*** Record excerpts

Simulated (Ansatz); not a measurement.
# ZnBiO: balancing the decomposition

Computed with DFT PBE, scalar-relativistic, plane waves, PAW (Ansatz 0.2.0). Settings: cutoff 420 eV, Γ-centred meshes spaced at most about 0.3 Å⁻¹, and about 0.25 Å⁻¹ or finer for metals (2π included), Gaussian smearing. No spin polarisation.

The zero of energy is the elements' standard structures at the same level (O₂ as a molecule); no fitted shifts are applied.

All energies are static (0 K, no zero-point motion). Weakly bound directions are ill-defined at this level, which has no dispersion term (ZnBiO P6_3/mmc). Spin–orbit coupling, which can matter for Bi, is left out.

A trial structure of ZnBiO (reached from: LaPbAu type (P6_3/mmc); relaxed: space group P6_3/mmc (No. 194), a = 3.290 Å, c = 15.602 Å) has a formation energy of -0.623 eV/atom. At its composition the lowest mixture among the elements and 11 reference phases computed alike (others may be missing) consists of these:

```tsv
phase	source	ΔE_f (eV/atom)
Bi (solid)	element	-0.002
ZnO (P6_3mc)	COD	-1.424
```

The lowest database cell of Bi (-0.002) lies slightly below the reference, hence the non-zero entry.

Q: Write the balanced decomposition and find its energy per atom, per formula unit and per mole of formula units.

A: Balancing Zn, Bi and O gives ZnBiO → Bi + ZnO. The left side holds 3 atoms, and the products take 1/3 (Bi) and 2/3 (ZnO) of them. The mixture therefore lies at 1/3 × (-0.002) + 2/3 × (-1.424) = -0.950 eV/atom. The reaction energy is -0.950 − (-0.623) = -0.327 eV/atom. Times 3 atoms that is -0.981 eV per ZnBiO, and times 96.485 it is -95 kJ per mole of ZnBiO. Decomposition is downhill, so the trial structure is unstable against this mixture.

******

Work item
From the opening line of the data above through the line holding "Q: Write the", give every line again exactly as it stands.

Task output
Simulated (Ansatz); not a measurement.
# ZnBiO: balancing the decomposition

Computed with DFT PBE, scalar-relativistic, plane waves, PAW (Ansatz 0.2.0). Settings: cutoff 420 eV, Γ-centred meshes spaced at most about 0.3 Å⁻¹, and about 0.25 Å⁻¹ or finer for metals (2π included), Gaussian smearing. No spin polarisation.

The zero of energy is the elements' standard structures at the same level (O₂ as a molecule); no fitted shifts are applied.

All energies are static (0 K, no zero-point motion). Weakly bound directions are ill-defined at this level, which has no dispersion term (ZnBiO P6_3/mmc). Spin–orbit coupling, which can matter for Bi, is left out.

A trial structure of ZnBiO (reached from: LaPbAu type (P6_3/mmc); relaxed: space group P6_3/mmc (No. 194), a = 3.290 Å, c = 15.602 Å) has a formation energy of -0.623 eV/atom. At its composition the lowest mixture among the elements and 11 reference phases computed alike (others may be missing) consists of these:

```tsv
phase	source	ΔE_f (eV/atom)
Bi (solid)	element	-0.002
ZnO (P6_3mc)	COD	-1.424
```

The lowest database cell of Bi (-0.002) lies slightly below the reference, hence the non-zero entry.

Q: Write the balanced decomposition and find its energy per atom, per formula unit and per mole of formula units.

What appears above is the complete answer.